### EXERCISE DATA
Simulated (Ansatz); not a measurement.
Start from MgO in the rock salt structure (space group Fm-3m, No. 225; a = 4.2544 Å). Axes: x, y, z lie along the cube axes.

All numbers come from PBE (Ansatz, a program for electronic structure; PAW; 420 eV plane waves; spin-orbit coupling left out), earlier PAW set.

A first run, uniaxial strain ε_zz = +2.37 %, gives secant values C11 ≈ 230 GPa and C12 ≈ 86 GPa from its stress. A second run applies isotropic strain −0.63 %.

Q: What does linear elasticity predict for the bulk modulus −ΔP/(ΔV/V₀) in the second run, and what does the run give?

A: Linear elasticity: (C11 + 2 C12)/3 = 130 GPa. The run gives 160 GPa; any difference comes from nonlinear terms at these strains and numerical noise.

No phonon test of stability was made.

### REQUIRED ACTION
Within the material above, output exactly the lines from the one with "A first run, uniaxial" through the one with "A: Linear elasticity: (C11", end lines included, and nothing besides.

### EXERCISE RESULT
A first run, uniaxial strain ε_zz = +2.37 %, gives secant values C11 ≈ 230 GPa and C12 ≈ 86 GPa from its stress. A second run applies isotropic strain −0.63 %.

Q: What does linear elasticity predict for the bulk modulus −ΔP/(ΔV/V₀) in the second run, and what does the run give?

A: Linear elasticity: (C11 + 2 C12)/3 = 130 GPa. The run gives 160 GPa; any difference comes from nonlinear terms at these strains and numerical noise.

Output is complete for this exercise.